::: Stored data :::

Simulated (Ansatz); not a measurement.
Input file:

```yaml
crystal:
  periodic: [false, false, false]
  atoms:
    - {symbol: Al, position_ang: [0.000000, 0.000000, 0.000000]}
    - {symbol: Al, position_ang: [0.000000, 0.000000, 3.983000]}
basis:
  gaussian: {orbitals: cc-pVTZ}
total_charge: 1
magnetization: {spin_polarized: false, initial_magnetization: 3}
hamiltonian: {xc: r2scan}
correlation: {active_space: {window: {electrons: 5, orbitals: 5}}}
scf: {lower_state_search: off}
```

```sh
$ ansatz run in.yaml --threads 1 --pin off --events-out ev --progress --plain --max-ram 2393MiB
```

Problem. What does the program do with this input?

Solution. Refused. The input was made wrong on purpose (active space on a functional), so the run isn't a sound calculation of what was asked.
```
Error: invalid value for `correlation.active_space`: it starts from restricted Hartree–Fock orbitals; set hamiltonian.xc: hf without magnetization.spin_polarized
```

:::

* **Action item**: Begin with the first line of the records and reproduce each line as is, ending with the line that holds "Problem. What does".

* **Written solution**:
Simulated (Ansatz); not a measurement.
Input file:

```yaml
crystal:
  periodic: [false, false, false]
  atoms:
    - {symbol: Al, position_ang: [0.000000, 0.000000, 0.000000]}
    - {symbol: Al, position_ang: [0.000000, 0.000000, 3.983000]}
basis:
  gaussian: {orbitals: cc-pVTZ}
total_charge: 1
magnetization: {spin_polarized: false, initial_magnetization: 3}
hamiltonian: {xc: r2scan}
correlation: {active_space: {window: {electrons: 5, orbitals: 5}}}
scf: {lower_state_search: off}
```

```sh
$ ansatz run in.yaml --threads 1 --pin off --events-out ev --progress --plain --max-ram 2393MiB
```

Problem. What does the program do with this input?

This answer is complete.